Work instruction
Please output exactly the lines of the material from the first through the line containing "Second derivatives magnify", and nothing more.

Given data
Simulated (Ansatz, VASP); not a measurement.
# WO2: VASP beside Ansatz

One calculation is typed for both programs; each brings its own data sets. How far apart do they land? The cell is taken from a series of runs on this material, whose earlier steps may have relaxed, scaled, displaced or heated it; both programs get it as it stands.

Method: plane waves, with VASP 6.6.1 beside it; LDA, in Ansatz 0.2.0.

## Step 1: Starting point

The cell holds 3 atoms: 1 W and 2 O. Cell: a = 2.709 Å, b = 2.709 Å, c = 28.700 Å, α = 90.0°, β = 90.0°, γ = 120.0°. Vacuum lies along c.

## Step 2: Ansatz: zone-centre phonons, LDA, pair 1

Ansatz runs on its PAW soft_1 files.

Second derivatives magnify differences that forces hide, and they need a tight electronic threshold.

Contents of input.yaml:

Expected answer
Simulated (Ansatz, VASP); not a measurement.
# WO2: VASP beside Ansatz

One calculation is typed for both programs; each brings its own data sets. How far apart do they land? The cell is taken from a series of runs on this material, whose earlier steps may have relaxed, scaled, displaced or heated it; both programs get it as it stands.

Method: plane waves, with VASP 6.6.1 beside it; LDA, in Ansatz 0.2.0.

## Step 1: Starting point

The cell holds 3 atoms: 1 W and 2 O. Cell: a = 2.709 Å, b = 2.709 Å, c = 28.700 Å, α = 90.0°, β = 90.0°, γ = 120.0°. Vacuum lies along c.

## Step 2: Ansatz: zone-centre phonons, LDA, pair 1

Ansatz runs on its PAW soft_1 files.

Second derivatives magnify differences that forces hide, and they need a tight electronic threshold.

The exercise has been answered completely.